* _ASSIGNED TASK_
Without skipping anything, transcribe the listing that follows.

* _DATA EXCERPTS_
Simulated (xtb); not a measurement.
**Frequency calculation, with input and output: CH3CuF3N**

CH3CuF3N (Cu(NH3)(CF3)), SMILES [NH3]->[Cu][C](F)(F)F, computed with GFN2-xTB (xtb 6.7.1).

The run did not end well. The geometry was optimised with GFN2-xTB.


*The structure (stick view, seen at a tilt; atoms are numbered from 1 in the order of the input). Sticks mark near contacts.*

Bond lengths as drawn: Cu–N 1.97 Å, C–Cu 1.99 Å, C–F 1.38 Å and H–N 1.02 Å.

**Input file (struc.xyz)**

* _YOUR SOLUTION_
Simulated (xtb); not a measurement.
**Frequency calculation, with input and output: CH3CuF3N**

CH3CuF3N (Cu(NH3)(CF3)), SMILES [NH3]->[Cu][C](F)(F)F, computed with GFN2-xTB (xtb 6.7.1).

The run did not end well. The geometry was optimised with GFN2-xTB.


*The structure (stick view, seen at a tilt; atoms are numbered from 1 in the order of the input). Sticks mark near contacts.*

Bond lengths as drawn: Cu–N 1.97 Å, C–Cu 1.99 Å, C–F 1.38 Å and H–N 1.02 Å.

**Input file (struc.xyz)**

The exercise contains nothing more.